● WORK REQUEST:
Transcribe all of the entries, matching each one exactly.

>>>

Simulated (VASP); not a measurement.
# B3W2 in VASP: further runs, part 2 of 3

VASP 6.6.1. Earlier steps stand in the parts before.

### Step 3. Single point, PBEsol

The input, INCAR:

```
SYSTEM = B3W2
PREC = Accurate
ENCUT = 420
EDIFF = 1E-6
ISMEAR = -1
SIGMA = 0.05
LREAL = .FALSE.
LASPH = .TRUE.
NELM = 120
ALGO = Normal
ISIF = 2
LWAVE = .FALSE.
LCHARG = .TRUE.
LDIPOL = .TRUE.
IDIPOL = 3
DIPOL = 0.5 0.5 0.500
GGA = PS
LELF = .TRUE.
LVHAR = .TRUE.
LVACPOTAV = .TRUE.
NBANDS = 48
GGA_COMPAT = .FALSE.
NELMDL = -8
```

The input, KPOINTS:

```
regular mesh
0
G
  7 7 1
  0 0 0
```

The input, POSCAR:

<<<

● WRITTEN REPLY:
Simulated (VASP); not a measurement.
# B3W2 in VASP: further runs, part 2 of 3

VASP 6.6.1. Earlier steps stand in the parts before.

### Step 3. Single point, PBEsol

The input, INCAR:

```
SYSTEM = B3W2
PREC = Accurate
ENCUT = 420
EDIFF = 1E-6
ISMEAR = -1
SIGMA = 0.05
LREAL = .FALSE.
LASPH = .TRUE.
NELM = 120
ALGO = Normal
ISIF = 2
LWAVE = .FALSE.
LCHARG = .TRUE.
LDIPOL = .TRUE.
IDIPOL = 3
DIPOL = 0.5 0.5 0.500
GGA = PS
LELF = .TRUE.
LVHAR = .TRUE.
LVACPOTAV = .TRUE.
NBANDS = 48
GGA_COMPAT = .FALSE.
NELMDL = -8
```

The input, KPOINTS:

```
regular mesh
0
G
  7 7 1
  0 0 0
```

The input, POSCAR:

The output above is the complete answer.